== INFORMATION ==

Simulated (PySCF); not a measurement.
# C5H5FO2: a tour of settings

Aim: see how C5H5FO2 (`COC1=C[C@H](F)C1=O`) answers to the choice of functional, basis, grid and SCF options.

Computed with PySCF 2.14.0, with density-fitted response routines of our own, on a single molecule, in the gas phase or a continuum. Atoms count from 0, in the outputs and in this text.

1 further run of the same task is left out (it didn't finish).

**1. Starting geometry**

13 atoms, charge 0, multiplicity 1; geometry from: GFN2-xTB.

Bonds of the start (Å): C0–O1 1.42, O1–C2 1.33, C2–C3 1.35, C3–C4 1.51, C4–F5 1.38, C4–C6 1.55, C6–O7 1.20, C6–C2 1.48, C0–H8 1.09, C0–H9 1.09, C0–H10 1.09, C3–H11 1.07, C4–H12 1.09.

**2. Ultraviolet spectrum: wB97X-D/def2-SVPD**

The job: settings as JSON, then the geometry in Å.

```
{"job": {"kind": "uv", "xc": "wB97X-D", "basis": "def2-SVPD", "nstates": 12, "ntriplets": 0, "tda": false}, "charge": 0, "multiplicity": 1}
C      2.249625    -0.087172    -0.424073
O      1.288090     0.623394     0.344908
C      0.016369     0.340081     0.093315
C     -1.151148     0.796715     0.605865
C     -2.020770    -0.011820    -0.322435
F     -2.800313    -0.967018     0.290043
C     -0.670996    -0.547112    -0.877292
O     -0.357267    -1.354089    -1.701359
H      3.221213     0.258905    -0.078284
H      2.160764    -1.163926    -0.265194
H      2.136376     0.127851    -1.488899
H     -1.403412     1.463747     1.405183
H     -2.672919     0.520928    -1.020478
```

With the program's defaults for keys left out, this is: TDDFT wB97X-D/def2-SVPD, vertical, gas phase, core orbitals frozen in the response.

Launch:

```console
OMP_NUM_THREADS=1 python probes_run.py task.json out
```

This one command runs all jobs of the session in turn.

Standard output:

===

● BRIEF
The required output is the exact run of lines from the beginning of the records to the line with "Computed with PySCF", that line included.

● REPLY
Simulated (PySCF); not a measurement.
# C5H5FO2: a tour of settings

Aim: see how C5H5FO2 (`COC1=C[C@H](F)C1=O`) answers to the choice of functional, basis, grid and SCF options.

Computed with PySCF 2.14.0, with density-fitted response routines of our own, on a single molecule, in the gas phase or a continuum. Atoms count from 0, in the outputs and in this text.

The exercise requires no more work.